*Dataset entries*:

━━━━

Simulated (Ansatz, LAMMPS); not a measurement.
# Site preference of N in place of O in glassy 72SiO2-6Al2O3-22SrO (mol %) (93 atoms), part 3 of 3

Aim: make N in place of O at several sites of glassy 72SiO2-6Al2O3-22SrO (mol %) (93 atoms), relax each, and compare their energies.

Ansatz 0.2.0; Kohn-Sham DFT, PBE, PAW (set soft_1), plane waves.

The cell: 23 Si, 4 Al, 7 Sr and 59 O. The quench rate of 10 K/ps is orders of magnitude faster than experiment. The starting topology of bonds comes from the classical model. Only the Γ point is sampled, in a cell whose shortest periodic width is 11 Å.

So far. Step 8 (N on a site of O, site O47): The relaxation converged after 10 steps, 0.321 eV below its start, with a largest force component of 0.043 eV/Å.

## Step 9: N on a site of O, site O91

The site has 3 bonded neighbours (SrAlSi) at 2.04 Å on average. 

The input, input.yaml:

━━━━

*Exercise*:
Look back at the data above. Transcribe exactly the lines starting at the line that contains "# Site preference" and ending at the line that contains "The site has".

*Answer section*:
# Site preference of N in place of O in glassy 72SiO2-6Al2O3-22SrO (mol %) (93 atoms), part 3 of 3

Aim: make N in place of O at several sites of glassy 72SiO2-6Al2O3-22SrO (mol %) (93 atoms), relax each, and compare their energies.

Ansatz 0.2.0; Kohn-Sham DFT, PBE, PAW (set soft_1), plane waves.

The cell: 23 Si, 4 Al, 7 Sr and 59 O. The quench rate of 10 K/ps is orders of magnitude faster than experiment. The starting topology of bonds comes from the classical model. Only the Γ point is sampled, in a cell whose shortest periodic width is 11 Å.

So far. Step 8 (N on a site of O, site O47): The relaxation converged after 10 steps, 0.321 eV below its start, with a largest force component of 0.043 eV/Å.

## Step 9: N on a site of O, site O91

The site has 3 bonded neighbours (SrAlSi) at 2.04 Å on average. 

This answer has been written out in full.